▶ Activity
Would you give the records below again, exactly and completely?

'''
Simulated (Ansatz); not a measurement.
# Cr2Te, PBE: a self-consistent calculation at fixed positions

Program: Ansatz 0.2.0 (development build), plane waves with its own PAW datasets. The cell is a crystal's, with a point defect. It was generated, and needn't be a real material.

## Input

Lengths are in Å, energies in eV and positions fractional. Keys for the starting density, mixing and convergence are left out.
'''

▶ Your response
Simulated (Ansatz); not a measurement.
# Cr2Te, PBE: a self-consistent calculation at fixed positions

Program: Ansatz 0.2.0 (development build), plane waves with its own PAW datasets. The cell is a crystal's, with a point defect. It was generated, and needn't be a real material.

## Input

Lengths are in Å, energies in eV and positions fractional. Keys for the starting density, mixing and convergence are left out.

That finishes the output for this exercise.